**RAW DATA**.
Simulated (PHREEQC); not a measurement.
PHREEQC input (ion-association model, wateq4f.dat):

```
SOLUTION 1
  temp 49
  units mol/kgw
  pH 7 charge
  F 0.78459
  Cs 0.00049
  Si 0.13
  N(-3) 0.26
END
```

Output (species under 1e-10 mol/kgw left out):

**REQUIREMENT**.
Write the material out once more, keeping each line exact.

**ANSWER AREA**.
Simulated (PHREEQC); not a measurement.
PHREEQC input (ion-association model, wateq4f.dat):

```
SOLUTION 1
  temp 49
  units mol/kgw
  pH 7 charge
  F 0.78459
  Cs 0.00049
  Si 0.13
  N(-3) 0.26
END
```

Output (species under 1e-10 mol/kgw left out):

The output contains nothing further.